- [TASK ITEM]:
Below is a listing; restate from it, character for character, the lines beginning at the line holding "- Free energy: -13926.4206" and ending at the line holding "- Spin: not polarised", both included.

- [EXTRACTED RECORDS]:
______________________________

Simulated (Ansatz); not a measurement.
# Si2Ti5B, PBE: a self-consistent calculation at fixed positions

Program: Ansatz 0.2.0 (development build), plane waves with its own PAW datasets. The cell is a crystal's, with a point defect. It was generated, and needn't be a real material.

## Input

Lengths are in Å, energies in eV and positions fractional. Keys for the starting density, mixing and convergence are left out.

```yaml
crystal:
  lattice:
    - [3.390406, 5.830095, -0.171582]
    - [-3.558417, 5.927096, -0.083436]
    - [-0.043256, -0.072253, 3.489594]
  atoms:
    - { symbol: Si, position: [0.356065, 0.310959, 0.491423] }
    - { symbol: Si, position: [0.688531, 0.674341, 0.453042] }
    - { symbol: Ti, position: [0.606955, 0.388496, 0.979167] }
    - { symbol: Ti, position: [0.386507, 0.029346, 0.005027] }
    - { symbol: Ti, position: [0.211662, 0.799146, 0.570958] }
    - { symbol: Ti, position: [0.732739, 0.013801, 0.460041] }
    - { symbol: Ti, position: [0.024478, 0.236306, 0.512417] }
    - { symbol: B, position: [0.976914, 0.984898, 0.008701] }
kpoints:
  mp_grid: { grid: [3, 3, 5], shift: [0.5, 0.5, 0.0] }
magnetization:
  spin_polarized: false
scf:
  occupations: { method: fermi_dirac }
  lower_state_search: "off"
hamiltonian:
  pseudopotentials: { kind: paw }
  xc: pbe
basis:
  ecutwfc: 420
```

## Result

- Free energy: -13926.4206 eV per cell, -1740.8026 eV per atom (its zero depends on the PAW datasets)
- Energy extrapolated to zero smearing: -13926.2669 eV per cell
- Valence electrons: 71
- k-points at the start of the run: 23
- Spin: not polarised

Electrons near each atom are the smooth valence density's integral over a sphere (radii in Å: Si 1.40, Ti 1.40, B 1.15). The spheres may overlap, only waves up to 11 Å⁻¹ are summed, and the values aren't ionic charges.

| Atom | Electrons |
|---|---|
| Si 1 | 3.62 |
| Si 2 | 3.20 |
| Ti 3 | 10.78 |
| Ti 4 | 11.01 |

______________________________

- [RESPONSE AREA]:
- Free energy: -13926.4206 eV per cell, -1740.8026 eV per atom (its zero depends on the PAW datasets)
- Energy extrapolated to zero smearing: -13926.2669 eV per cell
- Valence electrons: 71
- k-points at the start of the run: 23
- Spin: not polarised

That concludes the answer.